ASSIGNED TASK: All of the data below must be repeated exactly.

SUPPLIED DATA:
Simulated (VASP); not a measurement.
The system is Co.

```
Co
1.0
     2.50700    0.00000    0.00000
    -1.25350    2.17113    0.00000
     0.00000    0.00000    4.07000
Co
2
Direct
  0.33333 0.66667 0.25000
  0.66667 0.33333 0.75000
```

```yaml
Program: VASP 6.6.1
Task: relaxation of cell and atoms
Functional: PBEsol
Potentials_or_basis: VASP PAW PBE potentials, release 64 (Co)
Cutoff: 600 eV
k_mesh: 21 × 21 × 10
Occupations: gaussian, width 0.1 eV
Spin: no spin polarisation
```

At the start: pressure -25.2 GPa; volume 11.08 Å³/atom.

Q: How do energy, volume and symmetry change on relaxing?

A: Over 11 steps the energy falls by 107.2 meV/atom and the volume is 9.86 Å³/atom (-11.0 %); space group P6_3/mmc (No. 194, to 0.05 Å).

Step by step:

ANSWER SPACE:
Simulated (VASP); not a measurement.
The system is Co.

```
Co
1.0
     2.50700    0.00000    0.00000
    -1.25350    2.17113    0.00000
     0.00000    0.00000    4.07000
Co
2
Direct
  0.33333 0.66667 0.25000
  0.66667 0.33333 0.75000
```

```yaml
Program: VASP 6.6.1
Task: relaxation of cell and atoms
Functional: PBEsol
Potentials_or_basis: VASP PAW PBE potentials, release 64 (Co)
Cutoff: 600 eV
k_mesh: 21 × 21 × 10
Occupations: gaussian, width 0.1 eV
Spin: no spin polarisation
```

At the start: pressure -25.2 GPa; volume 11.08 Å³/atom.

Q: How do energy, volume and symmetry change on relaxing?

A: Over 11 steps the energy falls by 107.2 meV/atom and the volume is 9.86 Å³/atom (-11.0 %); space group P6_3/mmc (No. 194, to 0.05 Å).

Step by step:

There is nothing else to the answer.